GIVEN RECORDS Block Start
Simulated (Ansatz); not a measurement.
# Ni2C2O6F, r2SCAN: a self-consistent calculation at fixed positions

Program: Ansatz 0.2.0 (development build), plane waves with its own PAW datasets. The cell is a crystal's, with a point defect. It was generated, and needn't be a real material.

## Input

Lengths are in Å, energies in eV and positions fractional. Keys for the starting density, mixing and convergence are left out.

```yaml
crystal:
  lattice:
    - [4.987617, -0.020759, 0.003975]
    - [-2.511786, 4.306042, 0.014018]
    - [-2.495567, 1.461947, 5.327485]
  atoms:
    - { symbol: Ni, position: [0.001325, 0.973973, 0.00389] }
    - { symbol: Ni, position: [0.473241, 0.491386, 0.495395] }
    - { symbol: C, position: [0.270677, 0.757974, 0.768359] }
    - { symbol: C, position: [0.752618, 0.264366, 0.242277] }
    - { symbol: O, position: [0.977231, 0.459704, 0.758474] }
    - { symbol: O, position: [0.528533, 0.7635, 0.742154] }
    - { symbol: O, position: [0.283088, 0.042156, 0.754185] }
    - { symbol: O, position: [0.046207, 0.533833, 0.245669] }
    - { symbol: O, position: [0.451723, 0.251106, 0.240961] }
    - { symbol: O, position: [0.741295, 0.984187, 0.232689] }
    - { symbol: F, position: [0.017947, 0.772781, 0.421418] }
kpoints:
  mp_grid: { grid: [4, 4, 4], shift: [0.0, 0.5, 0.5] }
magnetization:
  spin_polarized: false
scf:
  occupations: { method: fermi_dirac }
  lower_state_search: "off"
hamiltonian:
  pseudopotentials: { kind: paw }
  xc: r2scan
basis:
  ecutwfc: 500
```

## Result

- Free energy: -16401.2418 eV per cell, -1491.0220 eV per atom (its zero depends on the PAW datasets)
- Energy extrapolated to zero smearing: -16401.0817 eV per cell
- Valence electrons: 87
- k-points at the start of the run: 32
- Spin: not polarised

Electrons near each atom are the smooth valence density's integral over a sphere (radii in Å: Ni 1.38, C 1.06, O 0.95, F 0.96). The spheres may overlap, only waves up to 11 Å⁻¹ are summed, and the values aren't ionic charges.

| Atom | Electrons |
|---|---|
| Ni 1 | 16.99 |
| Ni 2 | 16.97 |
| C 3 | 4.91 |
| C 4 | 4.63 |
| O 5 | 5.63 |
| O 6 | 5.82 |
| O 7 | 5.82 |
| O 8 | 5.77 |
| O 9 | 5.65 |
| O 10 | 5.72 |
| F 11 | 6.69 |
GIVEN RECORDS Block End

EXERCISE: From the records above, copy out the line with "Program: Ansatz 0.2.0", the line with "1 | 16.99 |", and every line between them, word for word.

RESPONSE BOX:
Program: Ansatz 0.2.0 (development build), plane waves with its own PAW datasets. The cell is a crystal's, with a point defect. It was generated, and needn't be a real material.

## Input

Lengths are in Å, energies in eV and positions fractional. Keys for the starting density, mixing and convergence are left out.

```yaml
crystal:
  lattice:
    - [4.987617, -0.020759, 0.003975]
    - [-2.511786, 4.306042, 0.014018]
    - [-2.495567, 1.461947, 5.327485]
  atoms:
    - { symbol: Ni, position: [0.001325, 0.973973, 0.00389] }
    - { symbol: Ni, position: [0.473241, 0.491386, 0.495395] }
    - { symbol: C, position: [0.270677, 0.757974, 0.768359] }
    - { symbol: C, position: [0.752618, 0.264366, 0.242277] }
    - { symbol: O, position: [0.977231, 0.459704, 0.758474] }
    - { symbol: O, position: [0.528533, 0.7635, 0.742154] }
    - { symbol: O, position: [0.283088, 0.042156, 0.754185] }
    - { symbol: O, position: [0.046207, 0.533833, 0.245669] }
    - { symbol: O, position: [0.451723, 0.251106, 0.240961] }
    - { symbol: O, position: [0.741295, 0.984187, 0.232689] }
    - { symbol: F, position: [0.017947, 0.772781, 0.421418] }
kpoints:
  mp_grid: { grid: [4, 4, 4], shift: [0.0, 0.5, 0.5] }
magnetization:
  spin_polarized: false
scf:
  occupations: { method: fermi_dirac }
  lower_state_search: "off"
hamiltonian:
  pseudopotentials: { kind: paw }
  xc: r2scan
basis:
  ecutwfc: 500
```

## Result

- Free energy: -16401.2418 eV per cell, -1491.0220 eV per atom (its zero depends on the PAW datasets)
- Energy extrapolated to zero smearing: -16401.0817 eV per cell
- Valence electrons: 87
- k-points at the start of the run: 32
- Spin: not polarised

Electrons near each atom are the smooth valence density's integral over a sphere (radii in Å: Ni 1.38, C 1.06, O 0.95, F 0.96). The spheres may overlap, only waves up to 11 Å⁻¹ are summed, and the values aren't ionic charges.

| Atom | Electrons |
|---|---|
| Ni 1 | 16.99 |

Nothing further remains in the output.